# Exercise
Stop at the line containing "Figure. Young's modulus": every line of the listing from the first up to that one must be set down exactly.

# Data extracts
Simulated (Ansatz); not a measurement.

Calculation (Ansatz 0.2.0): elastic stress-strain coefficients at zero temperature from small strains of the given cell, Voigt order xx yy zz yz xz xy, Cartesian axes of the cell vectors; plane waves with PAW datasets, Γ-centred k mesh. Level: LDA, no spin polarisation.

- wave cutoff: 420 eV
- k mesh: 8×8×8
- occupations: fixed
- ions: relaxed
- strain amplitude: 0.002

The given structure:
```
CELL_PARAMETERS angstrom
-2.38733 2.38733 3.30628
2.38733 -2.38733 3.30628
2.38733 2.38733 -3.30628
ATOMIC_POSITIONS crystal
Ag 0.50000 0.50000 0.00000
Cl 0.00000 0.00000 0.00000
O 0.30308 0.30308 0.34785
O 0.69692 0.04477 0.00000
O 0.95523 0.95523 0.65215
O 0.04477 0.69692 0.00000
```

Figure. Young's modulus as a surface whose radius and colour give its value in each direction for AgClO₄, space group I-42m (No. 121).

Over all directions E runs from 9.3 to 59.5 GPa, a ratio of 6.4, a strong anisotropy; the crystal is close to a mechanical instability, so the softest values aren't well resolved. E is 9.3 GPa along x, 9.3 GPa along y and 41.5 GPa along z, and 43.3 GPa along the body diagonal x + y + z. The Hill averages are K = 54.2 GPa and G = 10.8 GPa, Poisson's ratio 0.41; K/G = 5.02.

# Response box
Simulated (Ansatz); not a measurement.

Calculation (Ansatz 0.2.0): elastic stress-strain coefficients at zero temperature from small strains of the given cell, Voigt order xx yy zz yz xz xy, Cartesian axes of the cell vectors; plane waves with PAW datasets, Γ-centred k mesh. Level: LDA, no spin polarisation.

- wave cutoff: 420 eV
- k mesh: 8×8×8
- occupations: fixed
- ions: relaxed
- strain amplitude: 0.002

The given structure:
```
CELL_PARAMETERS angstrom
-2.38733 2.38733 3.30628
2.38733 -2.38733 3.30628
2.38733 2.38733 -3.30628
ATOMIC_POSITIONS crystal
Ag 0.50000 0.50000 0.00000
Cl 0.00000 0.00000 0.00000
O 0.30308 0.30308 0.34785
O 0.69692 0.04477 0.00000
O 0.95523 0.95523 0.65215
O 0.04477 0.69692 0.00000
```

Figure. Young's modulus as a surface whose radius and colour give its value in each direction for AgClO₄, space group I-42m (No. 121).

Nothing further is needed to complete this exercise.